Source material Start Marker

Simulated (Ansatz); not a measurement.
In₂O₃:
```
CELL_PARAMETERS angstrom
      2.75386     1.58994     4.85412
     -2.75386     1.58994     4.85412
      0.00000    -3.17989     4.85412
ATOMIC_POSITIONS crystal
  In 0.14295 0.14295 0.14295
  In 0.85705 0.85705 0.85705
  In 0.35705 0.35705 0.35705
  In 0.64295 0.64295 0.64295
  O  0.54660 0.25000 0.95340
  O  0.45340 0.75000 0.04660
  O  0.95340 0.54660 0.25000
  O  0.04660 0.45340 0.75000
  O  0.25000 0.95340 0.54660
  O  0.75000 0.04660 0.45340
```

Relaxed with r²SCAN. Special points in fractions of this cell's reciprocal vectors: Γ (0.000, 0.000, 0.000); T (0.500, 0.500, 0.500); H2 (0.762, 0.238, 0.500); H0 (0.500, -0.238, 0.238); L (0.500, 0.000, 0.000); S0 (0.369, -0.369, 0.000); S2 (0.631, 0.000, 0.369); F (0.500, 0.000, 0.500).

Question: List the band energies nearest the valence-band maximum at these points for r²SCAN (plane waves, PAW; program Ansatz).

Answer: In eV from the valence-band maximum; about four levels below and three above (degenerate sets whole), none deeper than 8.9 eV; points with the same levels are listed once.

Source material End Marker

■ Action item
Would you set down the full listing exactly as it reads?

■ Expected answer
Simulated (Ansatz); not a measurement.
In₂O₃:
```
CELL_PARAMETERS angstrom
      2.75386     1.58994     4.85412
     -2.75386     1.58994     4.85412
      0.00000    -3.17989     4.85412
ATOMIC_POSITIONS crystal
  In 0.14295 0.14295 0.14295
  In 0.85705 0.85705 0.85705
  In 0.35705 0.35705 0.35705
  In 0.64295 0.64295 0.64295
  O  0.54660 0.25000 0.95340
  O  0.45340 0.75000 0.04660
  O  0.95340 0.54660 0.25000
  O  0.04660 0.45340 0.75000
  O  0.25000 0.95340 0.54660
  O  0.75000 0.04660 0.45340
```

Relaxed with r²SCAN. Special points in fractions of this cell's reciprocal vectors: Γ (0.000, 0.000, 0.000); T (0.500, 0.500, 0.500); H2 (0.762, 0.238, 0.500); H0 (0.500, -0.238, 0.238); L (0.500, 0.000, 0.000); S0 (0.369, -0.369, 0.000); S2 (0.631, 0.000, 0.369); F (0.500, 0.000, 0.500).

Question: List the band energies nearest the valence-band maximum at these points for r²SCAN (plane waves, PAW; program Ansatz).

Answer: In eV from the valence-band maximum; about four levels below and three above (degenerate sets whole), none deeper than 8.9 eV; points with the same levels are listed once.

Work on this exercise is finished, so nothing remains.